ASSIGNMENT.
Look through the entries below and extract exactly the lines from the one containing "A convergence study" through the one containing "The numbers are", ends included.

BEGIN

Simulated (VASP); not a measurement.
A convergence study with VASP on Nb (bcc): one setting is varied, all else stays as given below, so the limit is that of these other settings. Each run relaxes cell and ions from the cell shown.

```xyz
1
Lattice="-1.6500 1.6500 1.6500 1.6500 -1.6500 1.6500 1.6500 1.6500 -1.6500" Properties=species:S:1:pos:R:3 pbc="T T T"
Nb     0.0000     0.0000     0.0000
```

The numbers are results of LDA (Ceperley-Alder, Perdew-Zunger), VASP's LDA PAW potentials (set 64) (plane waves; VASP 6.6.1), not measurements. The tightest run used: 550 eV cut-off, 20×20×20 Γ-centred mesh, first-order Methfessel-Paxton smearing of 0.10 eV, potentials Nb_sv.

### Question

END

RESPONSE BOX.
A convergence study with VASP on Nb (bcc): one setting is varied, all else stays as given below, so the limit is that of these other settings. Each run relaxes cell and ions from the cell shown.

```xyz
1
Lattice="-1.6500 1.6500 1.6500 1.6500 -1.6500 1.6500 1.6500 1.6500 -1.6500" Properties=species:S:1:pos:R:3 pbc="T T T"
Nb     0.0000     0.0000     0.0000
```

The numbers are results of LDA (Ceperley-Alder, Perdew-Zunger), VASP's LDA PAW potentials (set 64) (plane waves; VASP 6.6.1), not measurements. The tightest run used: 550 eV cut-off, 20×20×20 Γ-centred mesh, first-order Methfessel-Paxton smearing of 0.10 eV, potentials Nb_sv.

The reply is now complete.